■ SUPPLIED ENTRIES
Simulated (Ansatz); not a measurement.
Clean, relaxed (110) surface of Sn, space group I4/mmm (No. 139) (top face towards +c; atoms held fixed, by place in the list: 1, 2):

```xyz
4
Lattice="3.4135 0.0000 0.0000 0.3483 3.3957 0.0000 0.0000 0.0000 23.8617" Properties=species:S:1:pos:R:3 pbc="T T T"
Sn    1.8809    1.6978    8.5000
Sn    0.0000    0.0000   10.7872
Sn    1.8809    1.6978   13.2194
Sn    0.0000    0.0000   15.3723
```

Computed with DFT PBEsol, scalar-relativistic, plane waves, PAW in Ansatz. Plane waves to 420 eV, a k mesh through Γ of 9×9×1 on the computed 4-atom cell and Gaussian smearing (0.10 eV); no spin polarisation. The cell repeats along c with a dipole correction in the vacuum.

■ TASK ITEM
Without leaving out a single line, retype the material above exactly.

■ EXPECTED ANSWER
Simulated (Ansatz); not a measurement.
Clean, relaxed (110) surface of Sn, space group I4/mmm (No. 139) (top face towards +c; atoms held fixed, by place in the list: 1, 2):

```xyz
4
Lattice="3.4135 0.0000 0.0000 0.3483 3.3957 0.0000 0.0000 0.0000 23.8617" Properties=species:S:1:pos:R:3 pbc="T T T"
Sn    1.8809    1.6978    8.5000
Sn    0.0000    0.0000   10.7872
Sn    1.8809    1.6978   13.2194
Sn    0.0000    0.0000   15.3723
```

Computed with DFT PBEsol, scalar-relativistic, plane waves, PAW in Ansatz. Plane waves to 420 eV, a k mesh through Γ of 9×9×1 on the computed 4-atom cell and Gaussian smearing (0.10 eV); no spin polarisation. The cell repeats along c with a dipole correction in the vacuum.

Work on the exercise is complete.